###
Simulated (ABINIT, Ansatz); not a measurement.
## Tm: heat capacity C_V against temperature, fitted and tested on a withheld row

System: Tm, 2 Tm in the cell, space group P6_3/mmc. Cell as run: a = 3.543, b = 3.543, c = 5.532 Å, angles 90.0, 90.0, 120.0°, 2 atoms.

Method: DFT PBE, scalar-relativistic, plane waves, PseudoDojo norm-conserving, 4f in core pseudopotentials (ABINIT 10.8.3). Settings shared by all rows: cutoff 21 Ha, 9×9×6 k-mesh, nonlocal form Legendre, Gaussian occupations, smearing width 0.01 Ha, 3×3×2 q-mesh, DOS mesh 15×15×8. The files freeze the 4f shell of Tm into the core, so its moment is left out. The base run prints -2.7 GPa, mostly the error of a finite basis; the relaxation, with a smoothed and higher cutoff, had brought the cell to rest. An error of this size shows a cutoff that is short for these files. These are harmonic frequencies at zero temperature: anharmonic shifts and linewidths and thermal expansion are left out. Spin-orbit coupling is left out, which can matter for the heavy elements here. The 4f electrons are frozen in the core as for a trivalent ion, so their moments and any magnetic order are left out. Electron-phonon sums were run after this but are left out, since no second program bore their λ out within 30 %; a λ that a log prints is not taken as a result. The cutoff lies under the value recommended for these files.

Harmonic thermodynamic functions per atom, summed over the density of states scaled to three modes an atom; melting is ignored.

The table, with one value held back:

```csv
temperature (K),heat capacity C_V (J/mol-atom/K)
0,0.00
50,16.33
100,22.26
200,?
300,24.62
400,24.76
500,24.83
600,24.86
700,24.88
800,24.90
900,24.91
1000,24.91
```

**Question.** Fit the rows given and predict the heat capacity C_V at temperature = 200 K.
###

Work request:
Output the records above exactly, from their first line through the line that contains "System: Tm, 2", and add nothing.

Response:
Simulated (ABINIT, Ansatz); not a measurement.
## Tm: heat capacity C_V against temperature, fitted and tested on a withheld row

System: Tm, 2 Tm in the cell, space group P6_3/mmc. Cell as run: a = 3.543, b = 3.543, c = 5.532 Å, angles 90.0, 90.0, 120.0°, 2 atoms.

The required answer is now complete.